··· Material provided
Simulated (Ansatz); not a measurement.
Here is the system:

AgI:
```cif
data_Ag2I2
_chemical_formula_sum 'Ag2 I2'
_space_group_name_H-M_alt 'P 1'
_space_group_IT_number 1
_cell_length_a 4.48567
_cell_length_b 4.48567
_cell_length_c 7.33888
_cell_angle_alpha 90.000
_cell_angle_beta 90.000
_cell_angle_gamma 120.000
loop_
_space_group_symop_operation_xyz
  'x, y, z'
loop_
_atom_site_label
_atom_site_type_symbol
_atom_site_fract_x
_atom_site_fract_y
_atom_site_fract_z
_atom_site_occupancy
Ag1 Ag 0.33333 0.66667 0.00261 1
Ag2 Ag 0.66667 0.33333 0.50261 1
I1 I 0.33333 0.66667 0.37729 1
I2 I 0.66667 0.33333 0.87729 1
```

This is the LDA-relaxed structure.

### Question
······

*Activity:* Leaving every word in place, output the whole listing above.

*Response area:*
Simulated (Ansatz); not a measurement.
Here is the system:

AgI:
```cif
data_Ag2I2
_chemical_formula_sum 'Ag2 I2'
_space_group_name_H-M_alt 'P 1'
_space_group_IT_number 1
_cell_length_a 4.48567
_cell_length_b 4.48567
_cell_length_c 7.33888
_cell_angle_alpha 90.000
_cell_angle_beta 90.000
_cell_angle_gamma 120.000
loop_
_space_group_symop_operation_xyz
  'x, y, z'
loop_
_atom_site_label
_atom_site_type_symbol
_atom_site_fract_x
_atom_site_fract_y
_atom_site_fract_z
_atom_site_occupancy
Ag1 Ag 0.33333 0.66667 0.00261 1
Ag2 Ag 0.66667 0.33333 0.50261 1
I1 I 0.33333 0.66667 0.37729 1
I2 I 0.66667 0.33333 0.87729 1
```

This is the LDA-relaxed structure.

### Question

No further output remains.